§ **WORK ORDER**: The listing should be returned in its entirety, exactly as given.

(Beginning of RECORD SET)
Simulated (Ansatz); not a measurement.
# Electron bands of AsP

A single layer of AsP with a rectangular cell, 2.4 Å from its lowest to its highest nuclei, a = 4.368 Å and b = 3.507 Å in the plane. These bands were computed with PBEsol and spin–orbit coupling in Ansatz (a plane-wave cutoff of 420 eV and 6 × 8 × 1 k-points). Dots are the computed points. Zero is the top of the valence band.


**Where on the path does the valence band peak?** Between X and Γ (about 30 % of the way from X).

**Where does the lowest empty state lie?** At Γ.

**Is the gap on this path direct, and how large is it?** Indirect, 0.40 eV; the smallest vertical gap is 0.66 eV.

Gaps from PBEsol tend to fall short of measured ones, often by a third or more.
(End of RECORD SET)

§ **RESULT**:
Simulated (Ansatz); not a measurement.
# Electron bands of AsP

A single layer of AsP with a rectangular cell, 2.4 Å from its lowest to its highest nuclei, a = 4.368 Å and b = 3.507 Å in the plane. These bands were computed with PBEsol and spin–orbit coupling in Ansatz (a plane-wave cutoff of 420 eV and 6 × 8 × 1 k-points). Dots are the computed points. Zero is the top of the valence band.


**Where on the path does the valence band peak?** Between X and Γ (about 30 % of the way from X).

**Where does the lowest empty state lie?** At Γ.

**Is the gap on this path direct, and how large is it?** Indirect, 0.40 eV; the smallest vertical gap is 0.66 eV.

Gaps from PBEsol tend to fall short of measured ones, often by a third or more.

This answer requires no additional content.